In the listing below, locate the line that contains "The run was" and the line that contains "### What changed between the two?". Restate word for word those two lines and every line between them, and nothing else.

▽
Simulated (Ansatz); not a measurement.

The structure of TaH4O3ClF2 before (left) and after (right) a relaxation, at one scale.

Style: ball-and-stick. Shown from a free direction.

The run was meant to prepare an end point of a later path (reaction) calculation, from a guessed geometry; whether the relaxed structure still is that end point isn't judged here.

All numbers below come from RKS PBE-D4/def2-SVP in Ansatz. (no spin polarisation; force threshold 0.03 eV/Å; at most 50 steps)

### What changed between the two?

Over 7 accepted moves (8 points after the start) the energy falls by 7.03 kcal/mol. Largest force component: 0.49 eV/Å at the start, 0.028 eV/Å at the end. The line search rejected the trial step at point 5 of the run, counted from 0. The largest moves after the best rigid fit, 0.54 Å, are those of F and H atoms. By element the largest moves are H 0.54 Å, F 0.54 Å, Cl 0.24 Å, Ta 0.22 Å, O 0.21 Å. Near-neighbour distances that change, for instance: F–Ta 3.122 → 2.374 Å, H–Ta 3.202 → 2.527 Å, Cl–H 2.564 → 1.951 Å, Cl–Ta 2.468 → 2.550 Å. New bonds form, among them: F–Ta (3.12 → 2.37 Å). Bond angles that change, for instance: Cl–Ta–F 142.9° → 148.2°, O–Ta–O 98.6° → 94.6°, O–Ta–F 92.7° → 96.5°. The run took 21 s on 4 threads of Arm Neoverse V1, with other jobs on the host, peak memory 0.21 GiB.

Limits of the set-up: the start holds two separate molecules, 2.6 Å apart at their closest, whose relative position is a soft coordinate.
△

**TASK ANSWER**
The run was meant to prepare an end point of a later path (reaction) calculation, from a guessed geometry; whether the relaxed structure still is that end point isn't judged here.

All numbers below come from RKS PBE-D4/def2-SVP in Ansatz. (no spin polarisation; force threshold 0.03 eV/Å; at most 50 steps)

### What changed between the two?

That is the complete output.